_Exercise_
In full and without alteration, reproduce every record.

<<<<
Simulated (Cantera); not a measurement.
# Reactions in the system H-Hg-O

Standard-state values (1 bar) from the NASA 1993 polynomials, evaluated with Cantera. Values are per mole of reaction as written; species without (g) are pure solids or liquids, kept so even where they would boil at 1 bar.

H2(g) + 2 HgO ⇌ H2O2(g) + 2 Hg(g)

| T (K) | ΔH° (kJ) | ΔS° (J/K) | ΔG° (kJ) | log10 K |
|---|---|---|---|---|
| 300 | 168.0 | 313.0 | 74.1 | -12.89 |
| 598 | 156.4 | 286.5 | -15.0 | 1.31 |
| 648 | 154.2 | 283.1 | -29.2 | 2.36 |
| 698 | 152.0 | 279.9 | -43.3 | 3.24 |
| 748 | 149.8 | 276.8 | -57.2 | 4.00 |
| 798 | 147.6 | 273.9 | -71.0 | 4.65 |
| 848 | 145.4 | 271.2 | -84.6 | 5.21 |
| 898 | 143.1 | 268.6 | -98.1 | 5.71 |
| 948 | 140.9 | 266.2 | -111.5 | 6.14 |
>>>>

_Task response_
Simulated (Cantera); not a measurement.
# Reactions in the system H-Hg-O

Standard-state values (1 bar) from the NASA 1993 polynomials, evaluated with Cantera. Values are per mole of reaction as written; species without (g) are pure solids or liquids, kept so even where they would boil at 1 bar.

H2(g) + 2 HgO ⇌ H2O2(g) + 2 Hg(g)

| T (K) | ΔH° (kJ) | ΔS° (J/K) | ΔG° (kJ) | log10 K |
|---|---|---|---|---|
| 300 | 168.0 | 313.0 | 74.1 | -12.89 |
| 598 | 156.4 | 286.5 | -15.0 | 1.31 |
| 648 | 154.2 | 283.1 | -29.2 | 2.36 |
| 698 | 152.0 | 279.9 | -43.3 | 3.24 |
| 748 | 149.8 | 276.8 | -57.2 | 4.00 |
| 798 | 147.6 | 273.9 | -71.0 | 4.65 |
| 848 | 145.4 | 271.2 | -84.6 | 5.21 |
| 898 | 143.1 | 268.6 | -98.1 | 5.71 |
| 948 | 140.9 | 266.2 | -111.5 | 6.14 |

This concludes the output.